■ **Required action**
The line with "C. biaxial strain", the line with "gives 0.0 GPa.", and all lines between them in the material below: return these exactly, and no others.

■ **Recorded information**
== Segment start ==
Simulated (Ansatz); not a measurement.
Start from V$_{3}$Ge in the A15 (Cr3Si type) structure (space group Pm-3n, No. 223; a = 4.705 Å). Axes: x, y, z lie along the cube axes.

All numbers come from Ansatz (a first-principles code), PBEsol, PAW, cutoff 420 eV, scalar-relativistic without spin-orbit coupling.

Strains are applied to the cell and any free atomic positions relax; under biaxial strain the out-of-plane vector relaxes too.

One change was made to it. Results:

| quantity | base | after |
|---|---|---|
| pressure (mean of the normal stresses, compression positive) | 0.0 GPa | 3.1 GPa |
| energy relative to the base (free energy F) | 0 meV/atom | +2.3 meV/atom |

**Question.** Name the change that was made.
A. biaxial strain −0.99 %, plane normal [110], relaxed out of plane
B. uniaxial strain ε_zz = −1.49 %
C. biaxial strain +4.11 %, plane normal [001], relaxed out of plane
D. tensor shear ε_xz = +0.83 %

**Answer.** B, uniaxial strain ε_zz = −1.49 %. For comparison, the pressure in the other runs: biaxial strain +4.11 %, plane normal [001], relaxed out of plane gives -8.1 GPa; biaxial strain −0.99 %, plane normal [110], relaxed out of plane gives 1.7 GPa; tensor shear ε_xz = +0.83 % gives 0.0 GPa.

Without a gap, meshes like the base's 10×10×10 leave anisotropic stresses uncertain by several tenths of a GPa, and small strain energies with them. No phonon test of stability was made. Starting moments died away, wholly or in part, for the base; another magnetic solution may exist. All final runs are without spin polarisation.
== Segment end ==

■ **Answer space**
C. biaxial strain +4.11 %, plane normal [001], relaxed out of plane
D. tensor shear ε_xz = +0.83 %

**Answer.** B, uniaxial strain ε_zz = −1.49 %. For comparison, the pressure in the other runs: biaxial strain +4.11 %, plane normal [001], relaxed out of plane gives -8.1 GPa; biaxial strain −0.99 %, plane normal [110], relaxed out of plane gives 1.7 GPa; tensor shear ε_xz = +0.83 % gives 0.0 GPa.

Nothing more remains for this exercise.